Data to examine
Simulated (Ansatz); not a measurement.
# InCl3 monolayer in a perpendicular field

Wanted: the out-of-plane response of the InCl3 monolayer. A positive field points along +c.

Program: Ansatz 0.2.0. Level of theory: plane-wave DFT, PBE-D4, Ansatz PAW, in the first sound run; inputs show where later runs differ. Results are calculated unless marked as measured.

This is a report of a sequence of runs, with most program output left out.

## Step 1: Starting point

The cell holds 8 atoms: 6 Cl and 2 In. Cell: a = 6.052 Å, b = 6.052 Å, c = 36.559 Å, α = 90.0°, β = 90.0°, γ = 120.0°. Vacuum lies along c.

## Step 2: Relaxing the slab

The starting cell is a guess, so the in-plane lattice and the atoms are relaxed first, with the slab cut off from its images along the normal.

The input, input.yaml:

Work item
Write the records above out again, exactly as they are.

Answer space
Simulated (Ansatz); not a measurement.
# InCl3 monolayer in a perpendicular field

Wanted: the out-of-plane response of the InCl3 monolayer. A positive field points along +c.

Program: Ansatz 0.2.0. Level of theory: plane-wave DFT, PBE-D4, Ansatz PAW, in the first sound run; inputs show where later runs differ. Results are calculated unless marked as measured.

This is a report of a sequence of runs, with most program output left out.

## Step 1: Starting point

The cell holds 8 atoms: 6 Cl and 2 In. Cell: a = 6.052 Å, b = 6.052 Å, c = 36.559 Å, α = 90.0°, β = 90.0°, γ = 120.0°. Vacuum lies along c.

## Step 2: Relaxing the slab

The starting cell is a guess, so the in-plane lattice and the atoms are relaxed first, with the slab cut off from its images along the normal.

The input, input.yaml:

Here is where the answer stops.